So that the copy matches the original, write out every entry exactly.

------------------------------------------------
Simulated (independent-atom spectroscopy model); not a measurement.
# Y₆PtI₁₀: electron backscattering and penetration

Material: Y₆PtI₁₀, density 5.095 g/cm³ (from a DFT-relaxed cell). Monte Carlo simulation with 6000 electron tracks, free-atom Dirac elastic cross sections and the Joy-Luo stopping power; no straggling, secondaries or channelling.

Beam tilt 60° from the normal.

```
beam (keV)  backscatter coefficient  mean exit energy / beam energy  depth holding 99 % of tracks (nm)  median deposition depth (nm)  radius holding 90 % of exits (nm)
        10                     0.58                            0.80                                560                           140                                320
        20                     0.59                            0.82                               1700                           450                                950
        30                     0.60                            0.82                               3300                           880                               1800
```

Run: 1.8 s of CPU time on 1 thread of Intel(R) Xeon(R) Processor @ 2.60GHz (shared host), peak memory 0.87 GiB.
------------------------------------------------

### YOUR RESPONSE
Simulated (independent-atom spectroscopy model); not a measurement.
# Y₆PtI₁₀: electron backscattering and penetration

Material: Y₆PtI₁₀, density 5.095 g/cm³ (from a DFT-relaxed cell). Monte Carlo simulation with 6000 electron tracks, free-atom Dirac elastic cross sections and the Joy-Luo stopping power; no straggling, secondaries or channelling.

Beam tilt 60° from the normal.

```
beam (keV)  backscatter coefficient  mean exit energy / beam energy  depth holding 99 % of tracks (nm)  median deposition depth (nm)  radius holding 90 % of exits (nm)
        10                     0.58                            0.80                                560                           140                                320
        20                     0.59                            0.82                               1700                           450                                950
        30                     0.60                            0.82                               3300                           880                               1800
```

Run: 1.8 s of CPU time on 1 thread of Intel(R) Xeon(R) Processor @ 2.60GHz (shared host), peak memory 0.87 GiB.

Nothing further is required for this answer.